What's required is a verbatim printout of all the data.

Study material |
--- START ---

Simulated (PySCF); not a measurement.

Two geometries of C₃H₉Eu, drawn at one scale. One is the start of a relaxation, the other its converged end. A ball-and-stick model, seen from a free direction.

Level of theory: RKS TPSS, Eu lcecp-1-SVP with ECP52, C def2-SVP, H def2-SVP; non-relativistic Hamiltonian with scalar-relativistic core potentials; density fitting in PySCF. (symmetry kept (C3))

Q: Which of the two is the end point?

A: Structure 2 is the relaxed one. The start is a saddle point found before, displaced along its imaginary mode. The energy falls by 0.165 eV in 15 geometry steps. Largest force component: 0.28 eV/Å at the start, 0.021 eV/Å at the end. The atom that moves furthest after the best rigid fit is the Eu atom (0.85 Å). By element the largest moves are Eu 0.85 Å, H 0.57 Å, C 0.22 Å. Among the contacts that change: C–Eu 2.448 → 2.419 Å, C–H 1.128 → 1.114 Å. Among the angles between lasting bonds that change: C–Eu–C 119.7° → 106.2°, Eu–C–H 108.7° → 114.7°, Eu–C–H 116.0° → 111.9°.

--- END ---

Answer space |
Simulated (PySCF); not a measurement.

Two geometries of C₃H₉Eu, drawn at one scale. One is the start of a relaxation, the other its converged end. A ball-and-stick model, seen from a free direction.

Level of theory: RKS TPSS, Eu lcecp-1-SVP with ECP52, C def2-SVP, H def2-SVP; non-relativistic Hamiltonian with scalar-relativistic core potentials; density fitting in PySCF. (symmetry kept (C3))

Q: Which of the two is the end point?

A: Structure 2 is the relaxed one. The start is a saddle point found before, displaced along its imaginary mode. The energy falls by 0.165 eV in 15 geometry steps. Largest force component: 0.28 eV/Å at the start, 0.021 eV/Å at the end. The atom that moves furthest after the best rigid fit is the Eu atom (0.85 Å). By element the largest moves are Eu 0.85 Å, H 0.57 Å, C 0.22 Å. Among the contacts that change: C–Eu 2.448 → 2.419 Å, C–H 1.128 → 1.114 Å. Among the angles between lasting bonds that change: C–Eu–C 119.7° → 106.2°, Eu–C–H 108.7° → 114.7°, Eu–C–H 116.0° → 111.9°.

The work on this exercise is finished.